TASK ITEM: Print the listing exactly, but only as far as the line containing "## (1) Set-up". The first line and that line are both included.

--- START ---

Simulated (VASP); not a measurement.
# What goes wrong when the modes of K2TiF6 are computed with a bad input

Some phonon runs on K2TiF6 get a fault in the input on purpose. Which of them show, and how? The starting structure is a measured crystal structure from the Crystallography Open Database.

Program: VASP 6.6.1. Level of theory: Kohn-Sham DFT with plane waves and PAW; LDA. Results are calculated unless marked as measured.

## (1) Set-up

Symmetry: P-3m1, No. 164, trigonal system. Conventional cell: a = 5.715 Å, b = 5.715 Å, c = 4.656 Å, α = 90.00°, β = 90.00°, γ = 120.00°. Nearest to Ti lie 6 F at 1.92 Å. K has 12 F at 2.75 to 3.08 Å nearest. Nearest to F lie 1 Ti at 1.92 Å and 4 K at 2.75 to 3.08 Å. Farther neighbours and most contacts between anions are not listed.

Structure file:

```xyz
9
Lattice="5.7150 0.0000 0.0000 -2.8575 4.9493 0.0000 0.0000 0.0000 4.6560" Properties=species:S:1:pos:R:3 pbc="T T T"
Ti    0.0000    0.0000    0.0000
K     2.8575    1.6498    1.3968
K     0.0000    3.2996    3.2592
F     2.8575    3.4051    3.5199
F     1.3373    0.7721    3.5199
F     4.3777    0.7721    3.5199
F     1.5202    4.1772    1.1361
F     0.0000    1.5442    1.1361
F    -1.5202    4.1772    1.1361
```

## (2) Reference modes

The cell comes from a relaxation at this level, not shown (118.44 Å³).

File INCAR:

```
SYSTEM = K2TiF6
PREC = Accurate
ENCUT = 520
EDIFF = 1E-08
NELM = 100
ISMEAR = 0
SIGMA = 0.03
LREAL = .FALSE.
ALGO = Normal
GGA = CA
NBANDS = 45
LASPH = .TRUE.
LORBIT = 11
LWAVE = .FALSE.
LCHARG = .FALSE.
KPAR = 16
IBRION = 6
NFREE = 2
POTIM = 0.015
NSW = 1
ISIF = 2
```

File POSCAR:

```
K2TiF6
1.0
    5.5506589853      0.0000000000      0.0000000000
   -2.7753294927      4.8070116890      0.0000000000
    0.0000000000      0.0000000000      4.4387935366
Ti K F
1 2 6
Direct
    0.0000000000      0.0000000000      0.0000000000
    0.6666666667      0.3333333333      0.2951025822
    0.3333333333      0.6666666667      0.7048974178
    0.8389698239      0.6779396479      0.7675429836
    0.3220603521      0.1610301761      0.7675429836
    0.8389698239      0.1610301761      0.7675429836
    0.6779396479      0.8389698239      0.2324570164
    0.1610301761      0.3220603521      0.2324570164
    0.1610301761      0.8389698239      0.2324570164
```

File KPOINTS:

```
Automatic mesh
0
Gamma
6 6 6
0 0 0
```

--- END ---

EXERCISE SOLUTION:
Simulated (VASP); not a measurement.
# What goes wrong when the modes of K2TiF6 are computed with a bad input

Some phonon runs on K2TiF6 get a fault in the input on purpose. Which of them show, and how? The starting structure is a measured crystal structure from the Crystallography Open Database.

Program: VASP 6.6.1. Level of theory: Kohn-Sham DFT with plane waves and PAW; LDA. Results are calculated unless marked as measured.

## (1) Set-up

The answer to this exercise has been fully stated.